====

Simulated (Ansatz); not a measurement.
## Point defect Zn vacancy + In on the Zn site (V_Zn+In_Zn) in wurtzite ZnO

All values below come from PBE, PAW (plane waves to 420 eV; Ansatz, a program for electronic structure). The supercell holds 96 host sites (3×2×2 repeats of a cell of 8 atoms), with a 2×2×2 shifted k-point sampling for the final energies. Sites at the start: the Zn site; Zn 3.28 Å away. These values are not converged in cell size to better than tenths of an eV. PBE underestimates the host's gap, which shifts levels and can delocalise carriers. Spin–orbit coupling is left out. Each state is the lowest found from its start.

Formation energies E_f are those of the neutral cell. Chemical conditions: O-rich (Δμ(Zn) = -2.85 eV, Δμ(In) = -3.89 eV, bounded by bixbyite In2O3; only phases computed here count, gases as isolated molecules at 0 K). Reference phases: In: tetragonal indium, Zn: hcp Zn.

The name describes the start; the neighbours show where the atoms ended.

====

Copy out the records in full, matching every line character for character.

Written response -
Simulated (Ansatz); not a measurement.
## Point defect Zn vacancy + In on the Zn site (V_Zn+In_Zn) in wurtzite ZnO

All values below come from PBE, PAW (plane waves to 420 eV; Ansatz, a program for electronic structure). The supercell holds 96 host sites (3×2×2 repeats of a cell of 8 atoms), with a 2×2×2 shifted k-point sampling for the final energies. Sites at the start: the Zn site; Zn 3.28 Å away. These values are not converged in cell size to better than tenths of an eV. PBE underestimates the host's gap, which shifts levels and can delocalise carriers. Spin–orbit coupling is left out. Each state is the lowest found from its start.

Formation energies E_f are those of the neutral cell. Chemical conditions: O-rich (Δμ(Zn) = -2.85 eV, Δμ(In) = -3.89 eV, bounded by bixbyite In2O3; only phases computed here count, gases as isolated molecules at 0 K). Reference phases: In: tetragonal indium, Zn: hcp Zn.

The name describes the start; the neighbours show where the atoms ended.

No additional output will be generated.